» **Work order**
Both the line containing "Everything below comes" and the line containing "### 1 The cell of the first run" belong to the span. Output exactly that span from the listing below, and nothing outside it.

» **Material shown**
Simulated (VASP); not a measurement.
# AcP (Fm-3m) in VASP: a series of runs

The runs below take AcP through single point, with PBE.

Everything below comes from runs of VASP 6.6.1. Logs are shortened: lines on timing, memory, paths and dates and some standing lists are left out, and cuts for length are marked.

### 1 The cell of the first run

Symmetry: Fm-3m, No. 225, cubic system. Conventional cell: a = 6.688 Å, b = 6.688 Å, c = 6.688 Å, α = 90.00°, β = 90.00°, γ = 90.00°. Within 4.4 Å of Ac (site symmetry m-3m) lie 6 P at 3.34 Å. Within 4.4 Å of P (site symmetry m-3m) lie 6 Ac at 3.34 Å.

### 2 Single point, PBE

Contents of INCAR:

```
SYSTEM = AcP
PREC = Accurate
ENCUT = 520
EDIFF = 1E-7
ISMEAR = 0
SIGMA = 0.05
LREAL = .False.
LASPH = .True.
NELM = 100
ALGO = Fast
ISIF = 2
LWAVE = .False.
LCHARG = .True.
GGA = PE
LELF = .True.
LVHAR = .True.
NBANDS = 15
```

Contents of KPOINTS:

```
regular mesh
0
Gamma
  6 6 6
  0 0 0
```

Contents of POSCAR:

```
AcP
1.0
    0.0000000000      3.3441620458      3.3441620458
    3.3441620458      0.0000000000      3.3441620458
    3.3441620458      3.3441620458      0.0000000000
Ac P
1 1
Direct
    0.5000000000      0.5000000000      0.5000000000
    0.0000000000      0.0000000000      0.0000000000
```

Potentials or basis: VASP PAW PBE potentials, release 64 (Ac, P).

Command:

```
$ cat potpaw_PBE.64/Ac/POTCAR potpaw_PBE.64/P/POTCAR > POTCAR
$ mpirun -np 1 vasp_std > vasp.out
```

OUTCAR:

» **Result**
Everything below comes from runs of VASP 6.6.1. Logs are shortened: lines on timing, memory, paths and dates and some standing lists are left out, and cuts for length are marked.

### 1 The cell of the first run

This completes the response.